## Required action
Transcribe the records below. Leave every word as it is.

☆ ☆ ☆ ☆ ☆

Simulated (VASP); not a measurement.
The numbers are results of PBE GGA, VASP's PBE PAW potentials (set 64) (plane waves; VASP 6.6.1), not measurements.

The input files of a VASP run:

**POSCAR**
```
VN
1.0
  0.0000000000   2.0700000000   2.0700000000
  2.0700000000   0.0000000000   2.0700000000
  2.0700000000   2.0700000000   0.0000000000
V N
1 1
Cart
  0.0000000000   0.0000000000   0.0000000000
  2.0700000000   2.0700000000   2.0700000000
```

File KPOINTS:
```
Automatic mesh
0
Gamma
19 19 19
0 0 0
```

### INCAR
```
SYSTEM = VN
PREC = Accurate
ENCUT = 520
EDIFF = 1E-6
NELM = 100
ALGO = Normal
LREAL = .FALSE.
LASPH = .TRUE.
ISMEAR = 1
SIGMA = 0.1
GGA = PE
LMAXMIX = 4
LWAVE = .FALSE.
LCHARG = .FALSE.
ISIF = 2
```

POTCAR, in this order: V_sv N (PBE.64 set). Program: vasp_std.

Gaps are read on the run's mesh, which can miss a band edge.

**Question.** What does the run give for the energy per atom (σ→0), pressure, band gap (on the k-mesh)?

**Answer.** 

☆ ☆ ☆ ☆ ☆

## Exercise output
Simulated (VASP); not a measurement.
The numbers are results of PBE GGA, VASP's PBE PAW potentials (set 64) (plane waves; VASP 6.6.1), not measurements.

The input files of a VASP run:

**POSCAR**
```
VN
1.0
  0.0000000000   2.0700000000   2.0700000000
  2.0700000000   0.0000000000   2.0700000000
  2.0700000000   2.0700000000   0.0000000000
V N
1 1
Cart
  0.0000000000   0.0000000000   0.0000000000
  2.0700000000   2.0700000000   2.0700000000
```

File KPOINTS:
```
Automatic mesh
0
Gamma
19 19 19
0 0 0
```

### INCAR
```
SYSTEM = VN
PREC = Accurate
ENCUT = 520
EDIFF = 1E-6
NELM = 100
ALGO = Normal
LREAL = .FALSE.
LASPH = .TRUE.
ISMEAR = 1
SIGMA = 0.1
GGA = PE
LMAXMIX = 4
LWAVE = .FALSE.
LCHARG = .FALSE.
ISIF = 2
```

POTCAR, in this order: V_sv N (PBE.64 set). Program: vasp_std.

Gaps are read on the run's mesh, which can miss a band edge.

**Question.** What does the run give for the energy per atom (σ→0), pressure, band gap (on the k-mesh)?

**Answer.** 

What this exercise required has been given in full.